INFORMATION:
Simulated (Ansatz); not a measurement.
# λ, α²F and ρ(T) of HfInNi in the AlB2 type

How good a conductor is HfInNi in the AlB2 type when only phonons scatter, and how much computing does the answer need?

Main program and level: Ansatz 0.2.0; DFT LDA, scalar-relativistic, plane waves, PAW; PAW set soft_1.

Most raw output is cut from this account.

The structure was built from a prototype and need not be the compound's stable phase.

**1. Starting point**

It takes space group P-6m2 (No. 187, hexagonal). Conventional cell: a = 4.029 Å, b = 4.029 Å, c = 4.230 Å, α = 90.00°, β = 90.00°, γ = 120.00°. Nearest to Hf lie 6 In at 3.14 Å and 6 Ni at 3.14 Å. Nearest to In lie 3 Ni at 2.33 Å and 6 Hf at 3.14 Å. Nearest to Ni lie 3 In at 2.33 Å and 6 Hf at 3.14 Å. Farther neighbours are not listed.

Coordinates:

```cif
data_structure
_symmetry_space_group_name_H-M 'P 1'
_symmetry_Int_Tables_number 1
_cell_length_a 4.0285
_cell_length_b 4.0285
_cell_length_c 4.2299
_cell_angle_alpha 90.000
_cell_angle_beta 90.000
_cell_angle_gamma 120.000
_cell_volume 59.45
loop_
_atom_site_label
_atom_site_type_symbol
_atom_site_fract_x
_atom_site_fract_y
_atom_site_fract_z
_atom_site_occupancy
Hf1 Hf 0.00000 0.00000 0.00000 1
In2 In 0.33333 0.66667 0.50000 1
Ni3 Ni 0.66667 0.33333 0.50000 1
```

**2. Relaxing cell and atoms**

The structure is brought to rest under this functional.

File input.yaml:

ASSIGNMENT:
All lines from the top of the data through the line containing "The structure is" need to be retyped exactly, and nothing more.

WRITTEN REPLY:
Simulated (Ansatz); not a measurement.
# λ, α²F and ρ(T) of HfInNi in the AlB2 type

How good a conductor is HfInNi in the AlB2 type when only phonons scatter, and how much computing does the answer need?

Main program and level: Ansatz 0.2.0; DFT LDA, scalar-relativistic, plane waves, PAW; PAW set soft_1.

Most raw output is cut from this account.

The structure was built from a prototype and need not be the compound's stable phase.

**1. Starting point**

It takes space group P-6m2 (No. 187, hexagonal). Conventional cell: a = 4.029 Å, b = 4.029 Å, c = 4.230 Å, α = 90.00°, β = 90.00°, γ = 120.00°. Nearest to Hf lie 6 In at 3.14 Å and 6 Ni at 3.14 Å. Nearest to In lie 3 Ni at 2.33 Å and 6 Hf at 3.14 Å. Nearest to Ni lie 3 In at 2.33 Å and 6 Hf at 3.14 Å. Farther neighbours are not listed.

Coordinates:

```cif
data_structure
_symmetry_space_group_name_H-M 'P 1'
_symmetry_Int_Tables_number 1
_cell_length_a 4.0285
_cell_length_b 4.0285
_cell_length_c 4.2299
_cell_angle_alpha 90.000
_cell_angle_beta 90.000
_cell_angle_gamma 120.000
_cell_volume 59.45
loop_
_atom_site_label
_atom_site_type_symbol
_atom_site_fract_x
_atom_site_fract_y
_atom_site_fract_z
_atom_site_occupancy
Hf1 Hf 0.00000 0.00000 0.00000 1
In2 In 0.33333 0.66667 0.50000 1
Ni3 Ni 0.66667 0.33333 0.50000 1
```

**2. Relaxing cell and atoms**

The structure is brought to rest under this functional.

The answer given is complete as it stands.